Task item.
Under this task are some entries; return every one of them exactly.

Listed records.
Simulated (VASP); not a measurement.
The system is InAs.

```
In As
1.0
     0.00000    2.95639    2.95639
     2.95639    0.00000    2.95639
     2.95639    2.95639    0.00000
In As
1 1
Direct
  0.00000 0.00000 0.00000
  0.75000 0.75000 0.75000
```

Solution.
Simulated (VASP); not a measurement.
The system is InAs.

```
In As
1.0
     0.00000    2.95639    2.95639
     2.95639    0.00000    2.95639
     2.95639    2.95639    0.00000
In As
1 1
Direct
  0.00000 0.00000 0.00000
  0.75000 0.75000 0.75000
```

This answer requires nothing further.